Assignment:
Each line from the beginning of the data below through the line containing "-6.73 | 16 |" should be repeated exactly, please.

=== Begin Enclosure ===
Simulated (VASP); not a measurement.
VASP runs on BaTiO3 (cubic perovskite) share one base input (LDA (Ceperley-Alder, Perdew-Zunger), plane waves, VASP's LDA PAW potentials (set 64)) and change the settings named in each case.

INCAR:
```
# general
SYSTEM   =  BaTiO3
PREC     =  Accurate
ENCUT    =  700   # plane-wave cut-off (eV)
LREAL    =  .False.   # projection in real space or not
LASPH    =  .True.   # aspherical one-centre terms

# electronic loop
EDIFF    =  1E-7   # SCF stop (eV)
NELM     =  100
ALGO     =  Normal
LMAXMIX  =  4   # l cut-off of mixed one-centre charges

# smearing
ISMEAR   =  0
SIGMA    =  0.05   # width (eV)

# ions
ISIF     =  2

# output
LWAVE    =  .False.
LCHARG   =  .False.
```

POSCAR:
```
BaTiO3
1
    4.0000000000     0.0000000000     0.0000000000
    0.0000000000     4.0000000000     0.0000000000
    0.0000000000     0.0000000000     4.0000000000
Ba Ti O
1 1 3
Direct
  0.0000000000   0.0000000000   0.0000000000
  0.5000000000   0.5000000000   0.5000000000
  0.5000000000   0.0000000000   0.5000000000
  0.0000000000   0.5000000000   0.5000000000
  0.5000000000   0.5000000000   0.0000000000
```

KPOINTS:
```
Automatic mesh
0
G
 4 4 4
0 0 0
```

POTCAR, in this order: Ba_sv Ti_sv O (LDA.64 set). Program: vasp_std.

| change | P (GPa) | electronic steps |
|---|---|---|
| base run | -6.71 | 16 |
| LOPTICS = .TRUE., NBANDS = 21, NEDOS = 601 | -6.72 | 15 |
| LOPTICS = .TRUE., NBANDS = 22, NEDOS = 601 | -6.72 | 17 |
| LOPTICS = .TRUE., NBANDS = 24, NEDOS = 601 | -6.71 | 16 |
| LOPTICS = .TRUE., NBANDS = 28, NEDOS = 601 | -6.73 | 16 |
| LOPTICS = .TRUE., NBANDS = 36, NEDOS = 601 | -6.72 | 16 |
=== End Enclosure ===

Answer section:
Simulated (VASP); not a measurement.
VASP runs on BaTiO3 (cubic perovskite) share one base input (LDA (Ceperley-Alder, Perdew-Zunger), plane waves, VASP's LDA PAW potentials (set 64)) and change the settings named in each case.

INCAR:
```
# general
SYSTEM   =  BaTiO3
PREC     =  Accurate
ENCUT    =  700   # plane-wave cut-off (eV)
LREAL    =  .False.   # projection in real space or not
LASPH    =  .True.   # aspherical one-centre terms

# electronic loop
EDIFF    =  1E-7   # SCF stop (eV)
NELM     =  100
ALGO     =  Normal
LMAXMIX  =  4   # l cut-off of mixed one-centre charges

# smearing
ISMEAR   =  0
SIGMA    =  0.05   # width (eV)

# ions
ISIF     =  2

# output
LWAVE    =  .False.
LCHARG   =  .False.
```

POSCAR:
```
BaTiO3
1
    4.0000000000     0.0000000000     0.0000000000
    0.0000000000     4.0000000000     0.0000000000
    0.0000000000     0.0000000000     4.0000000000
Ba Ti O
1 1 3
Direct
  0.0000000000   0.0000000000   0.0000000000
  0.5000000000   0.5000000000   0.5000000000
  0.5000000000   0.0000000000   0.5000000000
  0.0000000000   0.5000000000   0.5000000000
  0.5000000000   0.5000000000   0.0000000000
```

KPOINTS:
```
Automatic mesh
0
G
 4 4 4
0 0 0
```

POTCAR, in this order: Ba_sv Ti_sv O (LDA.64 set). Program: vasp_std.

| change | P (GPa) | electronic steps |
|---|---|---|
| base run | -6.71 | 16 |
| LOPTICS = .TRUE., NBANDS = 21, NEDOS = 601 | -6.72 | 15 |
| LOPTICS = .TRUE., NBANDS = 22, NEDOS = 601 | -6.72 | 17 |
| LOPTICS = .TRUE., NBANDS = 24, NEDOS = 601 | -6.71 | 16 |
| LOPTICS = .TRUE., NBANDS = 28, NEDOS = 601 | -6.73 | 16 |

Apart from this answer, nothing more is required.